[Recorded data]
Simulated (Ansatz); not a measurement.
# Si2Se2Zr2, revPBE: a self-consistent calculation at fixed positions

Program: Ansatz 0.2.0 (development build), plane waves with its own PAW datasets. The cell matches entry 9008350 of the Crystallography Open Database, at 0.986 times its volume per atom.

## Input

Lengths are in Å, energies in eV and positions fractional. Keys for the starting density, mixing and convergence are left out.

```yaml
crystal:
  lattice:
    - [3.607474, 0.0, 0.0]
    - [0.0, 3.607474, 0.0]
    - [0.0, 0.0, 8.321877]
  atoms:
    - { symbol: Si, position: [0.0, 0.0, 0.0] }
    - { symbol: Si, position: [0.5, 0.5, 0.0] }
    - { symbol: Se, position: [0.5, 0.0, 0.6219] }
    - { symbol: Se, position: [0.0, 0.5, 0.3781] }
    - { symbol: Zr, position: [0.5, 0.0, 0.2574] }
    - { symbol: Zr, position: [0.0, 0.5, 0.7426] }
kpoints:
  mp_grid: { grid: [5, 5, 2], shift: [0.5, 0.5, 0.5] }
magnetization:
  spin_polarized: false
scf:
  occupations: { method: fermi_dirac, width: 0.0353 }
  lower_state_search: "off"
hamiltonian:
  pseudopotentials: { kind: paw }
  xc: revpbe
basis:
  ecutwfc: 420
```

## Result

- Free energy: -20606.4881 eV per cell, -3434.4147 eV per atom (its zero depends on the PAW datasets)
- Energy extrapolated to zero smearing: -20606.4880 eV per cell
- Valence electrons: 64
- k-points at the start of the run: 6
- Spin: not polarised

[Exercise] What you write must be the entries restated word for word, from the opening line through the one holding "- k-points at the start of the run: 6", with nothing else.

[Task solution]
Simulated (Ansatz); not a measurement.
# Si2Se2Zr2, revPBE: a self-consistent calculation at fixed positions

Program: Ansatz 0.2.0 (development build), plane waves with its own PAW datasets. The cell matches entry 9008350 of the Crystallography Open Database, at 0.986 times its volume per atom.

## Input

Lengths are in Å, energies in eV and positions fractional. Keys for the starting density, mixing and convergence are left out.

```yaml
crystal:
  lattice:
    - [3.607474, 0.0, 0.0]
    - [0.0, 3.607474, 0.0]
    - [0.0, 0.0, 8.321877]
  atoms:
    - { symbol: Si, position: [0.0, 0.0, 0.0] }
    - { symbol: Si, position: [0.5, 0.5, 0.0] }
    - { symbol: Se, position: [0.5, 0.0, 0.6219] }
    - { symbol: Se, position: [0.0, 0.5, 0.3781] }
    - { symbol: Zr, position: [0.5, 0.0, 0.2574] }
    - { symbol: Zr, position: [0.0, 0.5, 0.7426] }
kpoints:
  mp_grid: { grid: [5, 5, 2], shift: [0.5, 0.5, 0.5] }
magnetization:
  spin_polarized: false
scf:
  occupations: { method: fermi_dirac, width: 0.0353 }
  lower_state_search: "off"
hamiltonian:
  pseudopotentials: { kind: paw }
  xc: revpbe
basis:
  ecutwfc: 420
```

## Result

- Free energy: -20606.4881 eV per cell, -3434.4147 eV per atom (its zero depends on the PAW datasets)
- Energy extrapolated to zero smearing: -20606.4880 eV per cell
- Valence electrons: 64
- k-points at the start of the run: 6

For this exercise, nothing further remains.